• Extracted information:
------------------------------------------------------------

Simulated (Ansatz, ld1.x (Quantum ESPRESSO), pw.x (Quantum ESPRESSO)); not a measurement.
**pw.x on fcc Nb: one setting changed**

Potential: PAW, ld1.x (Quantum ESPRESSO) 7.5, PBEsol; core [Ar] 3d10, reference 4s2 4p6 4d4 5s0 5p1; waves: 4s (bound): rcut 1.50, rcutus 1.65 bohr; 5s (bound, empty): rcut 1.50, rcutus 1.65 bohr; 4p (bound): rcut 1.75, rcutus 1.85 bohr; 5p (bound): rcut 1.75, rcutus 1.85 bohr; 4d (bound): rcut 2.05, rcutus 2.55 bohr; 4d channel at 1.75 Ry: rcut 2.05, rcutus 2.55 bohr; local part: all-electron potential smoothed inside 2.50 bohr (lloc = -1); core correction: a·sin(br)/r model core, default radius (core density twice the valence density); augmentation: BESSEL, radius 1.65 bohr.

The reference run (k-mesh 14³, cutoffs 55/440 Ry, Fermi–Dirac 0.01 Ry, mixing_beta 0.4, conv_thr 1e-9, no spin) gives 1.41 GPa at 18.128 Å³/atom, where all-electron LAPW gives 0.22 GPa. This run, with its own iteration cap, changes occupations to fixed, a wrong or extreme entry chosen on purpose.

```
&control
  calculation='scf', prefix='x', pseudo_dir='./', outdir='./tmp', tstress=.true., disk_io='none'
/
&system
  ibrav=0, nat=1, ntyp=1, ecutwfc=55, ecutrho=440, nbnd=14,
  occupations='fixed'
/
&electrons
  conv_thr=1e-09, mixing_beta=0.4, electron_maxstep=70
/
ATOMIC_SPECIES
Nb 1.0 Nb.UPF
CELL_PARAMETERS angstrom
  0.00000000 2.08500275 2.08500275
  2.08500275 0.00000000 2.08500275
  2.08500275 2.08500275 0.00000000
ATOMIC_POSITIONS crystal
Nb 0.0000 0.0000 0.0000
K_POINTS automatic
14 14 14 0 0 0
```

------------------------------------------------------------

• Assigned task:
The lines running from the start of the data through the one that contains "one setting changed**" should be reproduced exactly, and only those.

• Response area:
Simulated (Ansatz, ld1.x (Quantum ESPRESSO), pw.x (Quantum ESPRESSO)); not a measurement.
**pw.x on fcc Nb: one setting changed**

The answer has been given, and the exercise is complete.